*****

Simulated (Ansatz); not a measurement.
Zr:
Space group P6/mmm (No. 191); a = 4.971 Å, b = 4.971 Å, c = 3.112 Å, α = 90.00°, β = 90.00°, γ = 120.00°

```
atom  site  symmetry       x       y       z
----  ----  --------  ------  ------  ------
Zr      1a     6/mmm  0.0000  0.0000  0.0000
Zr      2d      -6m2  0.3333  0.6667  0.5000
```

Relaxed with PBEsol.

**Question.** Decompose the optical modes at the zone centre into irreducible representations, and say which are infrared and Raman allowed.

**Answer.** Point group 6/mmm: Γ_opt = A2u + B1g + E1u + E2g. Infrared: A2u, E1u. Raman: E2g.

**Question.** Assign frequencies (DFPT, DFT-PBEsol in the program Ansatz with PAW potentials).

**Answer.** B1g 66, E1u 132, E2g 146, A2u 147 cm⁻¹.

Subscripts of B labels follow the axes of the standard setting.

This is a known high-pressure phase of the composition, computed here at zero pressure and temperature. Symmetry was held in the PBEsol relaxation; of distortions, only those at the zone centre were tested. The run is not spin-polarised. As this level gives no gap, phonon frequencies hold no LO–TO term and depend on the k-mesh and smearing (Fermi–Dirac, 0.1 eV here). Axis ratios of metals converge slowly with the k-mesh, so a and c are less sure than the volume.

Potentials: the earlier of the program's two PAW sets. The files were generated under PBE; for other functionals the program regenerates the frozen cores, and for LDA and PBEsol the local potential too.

*****

Write out only the lines that run from the line containing "Subscripts of B" through the line containing "This is a known", both included, exactly as they appear above.

• _EXERCISE SOLUTION_:
Subscripts of B labels follow the axes of the standard setting.

This is a known high-pressure phase of the composition, computed here at zero pressure and temperature. Symmetry was held in the PBEsol relaxation; of distortions, only those at the zone centre were tested. The run is not spin-polarised. As this level gives no gap, phonon frequencies hold no LO–TO term and depend on the k-mesh and smearing (Fermi–Dirac, 0.1 eV here). Axis ratios of metals converge slowly with the k-mesh, so a and c are less sure than the volume.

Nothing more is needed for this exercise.